Assignment ▸
All that is wanted is a word-for-word copy of the data from its first line to the line containing "Program: Ansatz 0.2.0", both included.

┄┄┄┄┄┄┄┄┄┄┄┄┄┄┄┄┄┄┄┄
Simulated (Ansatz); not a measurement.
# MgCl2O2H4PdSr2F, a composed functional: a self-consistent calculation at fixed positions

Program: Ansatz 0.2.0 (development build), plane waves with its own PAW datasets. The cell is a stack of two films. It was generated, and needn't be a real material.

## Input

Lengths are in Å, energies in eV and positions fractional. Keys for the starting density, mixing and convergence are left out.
┄┄┄┄┄┄┄┄┄┄┄┄┄┄┄┄┄┄┄┄

Exercise response ▸
Simulated (Ansatz); not a measurement.
# MgCl2O2H4PdSr2F, a composed functional: a self-consistent calculation at fixed positions

Program: Ansatz 0.2.0 (development build), plane waves with its own PAW datasets. The cell is a stack of two films. It was generated, and needn't be a real material.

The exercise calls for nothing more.